Work task:
Repeat the records below line by line, exactly, finishing on the line that contains "Left out are".

Data extracts:
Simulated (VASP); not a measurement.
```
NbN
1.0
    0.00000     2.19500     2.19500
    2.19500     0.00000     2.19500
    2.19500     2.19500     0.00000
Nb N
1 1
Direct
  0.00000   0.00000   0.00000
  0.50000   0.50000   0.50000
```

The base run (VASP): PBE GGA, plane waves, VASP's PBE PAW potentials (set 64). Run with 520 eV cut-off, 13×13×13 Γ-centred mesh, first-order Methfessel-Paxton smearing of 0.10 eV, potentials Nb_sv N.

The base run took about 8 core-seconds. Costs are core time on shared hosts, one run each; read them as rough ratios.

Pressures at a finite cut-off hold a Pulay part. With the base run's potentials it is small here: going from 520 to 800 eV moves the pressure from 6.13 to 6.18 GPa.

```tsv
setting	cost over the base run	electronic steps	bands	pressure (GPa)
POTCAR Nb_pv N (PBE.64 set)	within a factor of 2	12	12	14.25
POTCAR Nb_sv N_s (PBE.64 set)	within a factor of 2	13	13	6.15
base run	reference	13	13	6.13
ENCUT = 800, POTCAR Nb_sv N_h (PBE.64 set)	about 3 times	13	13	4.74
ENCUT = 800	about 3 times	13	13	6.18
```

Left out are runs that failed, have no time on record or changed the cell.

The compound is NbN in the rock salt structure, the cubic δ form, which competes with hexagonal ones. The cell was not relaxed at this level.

Task output:
Simulated (VASP); not a measurement.
```
NbN
1.0
    0.00000     2.19500     2.19500
    2.19500     0.00000     2.19500
    2.19500     2.19500     0.00000
Nb N
1 1
Direct
  0.00000   0.00000   0.00000
  0.50000   0.50000   0.50000
```

The base run (VASP): PBE GGA, plane waves, VASP's PBE PAW potentials (set 64). Run with 520 eV cut-off, 13×13×13 Γ-centred mesh, first-order Methfessel-Paxton smearing of 0.10 eV, potentials Nb_sv N.

The base run took about 8 core-seconds. Costs are core time on shared hosts, one run each; read them as rough ratios.

Pressures at a finite cut-off hold a Pulay part. With the base run's potentials it is small here: going from 520 to 800 eV moves the pressure from 6.13 to 6.18 GPa.

```tsv
setting	cost over the base run	electronic steps	bands	pressure (GPa)
POTCAR Nb_pv N (PBE.64 set)	within a factor of 2	12	12	14.25
POTCAR Nb_sv N_s (PBE.64 set)	within a factor of 2	13	13	6.15
base run	reference	13	13	6.13
ENCUT = 800, POTCAR Nb_sv N_h (PBE.64 set)	about 3 times	13	13	4.74
ENCUT = 800	about 3 times	13	13	6.18
```

Left out are runs that failed, have no time on record or changed the cell.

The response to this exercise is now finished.